The answer should match the records character for character.

┄┄┄┄┄┄

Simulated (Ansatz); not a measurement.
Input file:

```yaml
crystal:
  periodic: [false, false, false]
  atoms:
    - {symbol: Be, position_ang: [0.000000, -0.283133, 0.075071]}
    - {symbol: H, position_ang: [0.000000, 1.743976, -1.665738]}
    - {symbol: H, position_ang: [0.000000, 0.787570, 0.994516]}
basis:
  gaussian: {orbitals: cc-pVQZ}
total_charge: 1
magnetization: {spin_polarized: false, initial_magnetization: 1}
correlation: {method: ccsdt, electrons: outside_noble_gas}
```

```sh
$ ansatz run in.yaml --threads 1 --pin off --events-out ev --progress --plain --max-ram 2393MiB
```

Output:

┄┄┄┄┄┄

▶ _EXERCISE OUTPUT_:
Simulated (Ansatz); not a measurement.
Input file:

```yaml
crystal:
  periodic: [false, false, false]
  atoms:
    - {symbol: Be, position_ang: [0.000000, -0.283133, 0.075071]}
    - {symbol: H, position_ang: [0.000000, 1.743976, -1.665738]}
    - {symbol: H, position_ang: [0.000000, 0.787570, 0.994516]}
basis:
  gaussian: {orbitals: cc-pVQZ}
total_charge: 1
magnetization: {spin_polarized: false, initial_magnetization: 1}
correlation: {method: ccsdt, electrons: outside_noble_gas}
```

```sh
$ ansatz run in.yaml --threads 1 --pin off --events-out ev --progress --plain --max-ram 2393MiB
```

Output:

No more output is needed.